• **Work instruction**
Give back exactly the lines that run from the beginning of the entries to the line containing "Method: PBE-D3(BJ)/def2-TZVP //", both included, and nothing else.

** Exercise data follows **

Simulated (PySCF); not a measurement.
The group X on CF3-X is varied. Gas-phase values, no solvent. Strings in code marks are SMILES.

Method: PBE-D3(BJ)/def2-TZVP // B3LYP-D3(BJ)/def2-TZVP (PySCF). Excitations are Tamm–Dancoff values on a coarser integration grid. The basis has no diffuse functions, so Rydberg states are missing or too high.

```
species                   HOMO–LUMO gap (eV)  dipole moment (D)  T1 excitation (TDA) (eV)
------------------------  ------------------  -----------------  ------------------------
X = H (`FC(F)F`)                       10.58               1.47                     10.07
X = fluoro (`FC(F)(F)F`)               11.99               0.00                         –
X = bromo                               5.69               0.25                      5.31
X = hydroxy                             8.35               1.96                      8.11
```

** End of Exercise data **

• **Task solution**
Simulated (PySCF); not a measurement.
The group X on CF3-X is varied. Gas-phase values, no solvent. Strings in code marks are SMILES.

Method: PBE-D3(BJ)/def2-TZVP // B3LYP-D3(BJ)/def2-TZVP (PySCF). Excitations are Tamm–Dancoff values on a coarser integration grid. The basis has no diffuse functions, so Rydberg states are missing or too high.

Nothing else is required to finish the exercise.